• [GIVEN RECORDS]:
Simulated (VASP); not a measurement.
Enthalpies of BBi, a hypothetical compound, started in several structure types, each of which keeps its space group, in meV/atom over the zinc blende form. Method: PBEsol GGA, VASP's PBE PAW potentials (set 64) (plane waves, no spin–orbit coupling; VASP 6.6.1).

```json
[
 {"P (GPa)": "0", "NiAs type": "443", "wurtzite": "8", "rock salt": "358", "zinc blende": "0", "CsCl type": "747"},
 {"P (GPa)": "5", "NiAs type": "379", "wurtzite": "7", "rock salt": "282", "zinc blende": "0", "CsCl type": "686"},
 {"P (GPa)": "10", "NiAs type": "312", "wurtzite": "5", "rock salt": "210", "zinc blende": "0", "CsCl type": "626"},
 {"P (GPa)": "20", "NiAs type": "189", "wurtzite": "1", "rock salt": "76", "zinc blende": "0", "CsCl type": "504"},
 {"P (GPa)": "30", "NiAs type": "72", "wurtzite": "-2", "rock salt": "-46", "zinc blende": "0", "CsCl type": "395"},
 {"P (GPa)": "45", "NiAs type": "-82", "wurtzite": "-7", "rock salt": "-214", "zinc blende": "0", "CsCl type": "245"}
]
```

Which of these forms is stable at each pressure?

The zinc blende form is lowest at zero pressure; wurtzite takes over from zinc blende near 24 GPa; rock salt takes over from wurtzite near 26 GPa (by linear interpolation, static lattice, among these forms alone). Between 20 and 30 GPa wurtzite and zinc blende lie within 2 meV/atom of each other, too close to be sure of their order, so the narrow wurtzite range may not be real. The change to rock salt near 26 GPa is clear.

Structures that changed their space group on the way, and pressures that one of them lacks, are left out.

• [REQUIREMENT]: Which lines above run from the one containing "Enthalpies of BBi, a" to the one containing "Which of these"? Give them again exactly, both ends included.

• [RESPONSE BOX]:
Enthalpies of BBi, a hypothetical compound, started in several structure types, each of which keeps its space group, in meV/atom over the zinc blende form. Method: PBEsol GGA, VASP's PBE PAW potentials (set 64) (plane waves, no spin–orbit coupling; VASP 6.6.1).

```json
[
 {"P (GPa)": "0", "NiAs type": "443", "wurtzite": "8", "rock salt": "358", "zinc blende": "0", "CsCl type": "747"},
 {"P (GPa)": "5", "NiAs type": "379", "wurtzite": "7", "rock salt": "282", "zinc blende": "0", "CsCl type": "686"},
 {"P (GPa)": "10", "NiAs type": "312", "wurtzite": "5", "rock salt": "210", "zinc blende": "0", "CsCl type": "626"},
 {"P (GPa)": "20", "NiAs type": "189", "wurtzite": "1", "rock salt": "76", "zinc blende": "0", "CsCl type": "504"},
 {"P (GPa)": "30", "NiAs type": "72", "wurtzite": "-2", "rock salt": "-46", "zinc blende": "0", "CsCl type": "395"},
 {"P (GPa)": "45", "NiAs type": "-82", "wurtzite": "-7", "rock salt": "-214", "zinc blende": "0", "CsCl type": "245"}
]
```

Which of these forms is stable at each pressure?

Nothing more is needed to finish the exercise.